· · · · · · ·

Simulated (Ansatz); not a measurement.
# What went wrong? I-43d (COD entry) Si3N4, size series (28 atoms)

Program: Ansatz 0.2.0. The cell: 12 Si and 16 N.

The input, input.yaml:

· · · · · · ·

▶ _Work order_:
Begin with the first line of the data above and, please, print each line exactly until you have printed the line containing "Program: Ansatz 0.2.0."; print nothing else.

▶ _Answer space_:
Simulated (Ansatz); not a measurement.
# What went wrong? I-43d (COD entry) Si3N4, size series (28 atoms)

Program: Ansatz 0.2.0. The cell: 12 Si and 16 N.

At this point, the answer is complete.